■ **Work request**
Make an exact copy of the listing below.

[Recorded information]
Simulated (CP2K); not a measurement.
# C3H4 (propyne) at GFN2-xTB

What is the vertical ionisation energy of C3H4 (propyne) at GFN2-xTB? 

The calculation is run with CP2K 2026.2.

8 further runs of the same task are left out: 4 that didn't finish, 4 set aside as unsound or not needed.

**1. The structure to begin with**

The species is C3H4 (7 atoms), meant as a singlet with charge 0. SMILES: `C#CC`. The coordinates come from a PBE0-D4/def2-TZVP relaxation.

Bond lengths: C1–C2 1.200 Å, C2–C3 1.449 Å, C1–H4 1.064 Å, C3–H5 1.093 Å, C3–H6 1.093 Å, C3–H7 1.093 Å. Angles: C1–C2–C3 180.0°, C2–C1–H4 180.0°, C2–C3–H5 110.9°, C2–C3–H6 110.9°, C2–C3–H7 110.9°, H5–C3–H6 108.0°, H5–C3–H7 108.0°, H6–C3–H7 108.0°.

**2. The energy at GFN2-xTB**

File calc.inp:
[/Recorded information]

■ **Your solution**
Simulated (CP2K); not a measurement.
# C3H4 (propyne) at GFN2-xTB

What is the vertical ionisation energy of C3H4 (propyne) at GFN2-xTB? 

The calculation is run with CP2K 2026.2.

8 further runs of the same task are left out: 4 that didn't finish, 4 set aside as unsound or not needed.

**1. The structure to begin with**

The species is C3H4 (7 atoms), meant as a singlet with charge 0. SMILES: `C#CC`. The coordinates come from a PBE0-D4/def2-TZVP relaxation.

Bond lengths: C1–C2 1.200 Å, C2–C3 1.449 Å, C1–H4 1.064 Å, C3–H5 1.093 Å, C3–H6 1.093 Å, C3–H7 1.093 Å. Angles: C1–C2–C3 180.0°, C2–C1–H4 180.0°, C2–C3–H5 110.9°, C2–C3–H6 110.9°, C2–C3–H7 110.9°, H5–C3–H6 108.0°, H5–C3–H7 108.0°, H6–C3–H7 108.0°.

**2. The energy at GFN2-xTB**

File calc.inp:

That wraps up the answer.